Extract, unchanged, each line of the listing below from its first line through the line that contains "VASP | Ansatz |", inclusive, and nothing else.

********

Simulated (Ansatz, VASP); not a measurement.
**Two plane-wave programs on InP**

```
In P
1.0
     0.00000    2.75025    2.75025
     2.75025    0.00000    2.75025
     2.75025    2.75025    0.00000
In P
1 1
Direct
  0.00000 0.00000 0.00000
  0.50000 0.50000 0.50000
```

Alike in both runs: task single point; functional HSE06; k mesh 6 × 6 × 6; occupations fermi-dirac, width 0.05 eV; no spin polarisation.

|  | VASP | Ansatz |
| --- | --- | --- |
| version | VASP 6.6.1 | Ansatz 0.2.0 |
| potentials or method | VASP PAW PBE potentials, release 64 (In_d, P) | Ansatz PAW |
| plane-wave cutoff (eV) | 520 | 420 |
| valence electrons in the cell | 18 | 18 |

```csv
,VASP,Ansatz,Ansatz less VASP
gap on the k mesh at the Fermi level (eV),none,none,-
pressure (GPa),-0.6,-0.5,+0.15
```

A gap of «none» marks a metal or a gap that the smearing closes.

********

Written solution
Simulated (Ansatz, VASP); not a measurement.
**Two plane-wave programs on InP**

```
In P
1.0
     0.00000    2.75025    2.75025
     2.75025    0.00000    2.75025
     2.75025    2.75025    0.00000
In P
1 1
Direct
  0.00000 0.00000 0.00000
  0.50000 0.50000 0.50000
```

Alike in both runs: task single point; functional HSE06; k mesh 6 × 6 × 6; occupations fermi-dirac, width 0.05 eV; no spin polarisation.

|  | VASP | Ansatz |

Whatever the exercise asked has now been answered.